REQUIREMENT = Up to and including the line with "### 1. Starting point", repeat every line of the listing exactly, beginning at the first.

::::::::

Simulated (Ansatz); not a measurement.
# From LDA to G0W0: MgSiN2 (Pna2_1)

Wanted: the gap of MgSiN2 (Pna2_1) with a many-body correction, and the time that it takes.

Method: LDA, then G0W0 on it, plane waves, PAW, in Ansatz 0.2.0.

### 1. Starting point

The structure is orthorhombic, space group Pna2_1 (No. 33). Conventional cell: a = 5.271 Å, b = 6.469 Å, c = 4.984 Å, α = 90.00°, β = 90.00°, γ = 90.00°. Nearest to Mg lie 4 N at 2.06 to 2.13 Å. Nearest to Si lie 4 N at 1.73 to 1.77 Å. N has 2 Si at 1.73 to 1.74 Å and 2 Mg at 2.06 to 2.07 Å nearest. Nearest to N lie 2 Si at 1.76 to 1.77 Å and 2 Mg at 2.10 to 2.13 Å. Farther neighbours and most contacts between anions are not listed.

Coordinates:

::::::::

EXERCISE ANSWER =
Simulated (Ansatz); not a measurement.
# From LDA to G0W0: MgSiN2 (Pna2_1)

Wanted: the gap of MgSiN2 (Pna2_1) with a many-body correction, and the time that it takes.

Method: LDA, then G0W0 on it, plane waves, PAW, in Ansatz 0.2.0.

### 1. Starting point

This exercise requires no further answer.